**Record set:**
========================================

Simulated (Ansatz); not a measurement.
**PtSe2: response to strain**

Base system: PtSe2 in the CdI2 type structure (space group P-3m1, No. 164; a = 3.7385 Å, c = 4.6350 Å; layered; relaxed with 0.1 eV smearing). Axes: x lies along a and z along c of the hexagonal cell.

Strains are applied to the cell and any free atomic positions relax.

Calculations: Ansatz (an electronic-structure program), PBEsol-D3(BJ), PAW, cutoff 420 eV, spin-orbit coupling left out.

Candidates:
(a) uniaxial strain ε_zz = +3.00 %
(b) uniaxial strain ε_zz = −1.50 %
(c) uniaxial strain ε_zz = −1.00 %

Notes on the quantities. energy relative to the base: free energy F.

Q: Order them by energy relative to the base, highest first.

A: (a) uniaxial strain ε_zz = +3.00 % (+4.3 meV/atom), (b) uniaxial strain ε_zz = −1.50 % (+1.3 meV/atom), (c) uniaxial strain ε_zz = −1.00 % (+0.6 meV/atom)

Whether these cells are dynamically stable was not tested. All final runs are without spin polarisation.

========================================

**Activity:** Output the listing above without altering a single character.

**Response box:**
Simulated (Ansatz); not a measurement.
**PtSe2: response to strain**

Base system: PtSe2 in the CdI2 type structure (space group P-3m1, No. 164; a = 3.7385 Å, c = 4.6350 Å; layered; relaxed with 0.1 eV smearing). Axes: x lies along a and z along c of the hexagonal cell.

Strains are applied to the cell and any free atomic positions relax.

Calculations: Ansatz (an electronic-structure program), PBEsol-D3(BJ), PAW, cutoff 420 eV, spin-orbit coupling left out.

Candidates:
(a) uniaxial strain ε_zz = +3.00 %
(b) uniaxial strain ε_zz = −1.50 %
(c) uniaxial strain ε_zz = −1.00 %

Notes on the quantities. energy relative to the base: free energy F.

Q: Order them by energy relative to the base, highest first.

A: (a) uniaxial strain ε_zz = +3.00 % (+4.3 meV/atom), (b) uniaxial strain ε_zz = −1.50 % (+1.3 meV/atom), (c) uniaxial strain ε_zz = −1.00 % (+0.6 meV/atom)

Whether these cells are dynamically stable was not tested. All final runs are without spin polarisation.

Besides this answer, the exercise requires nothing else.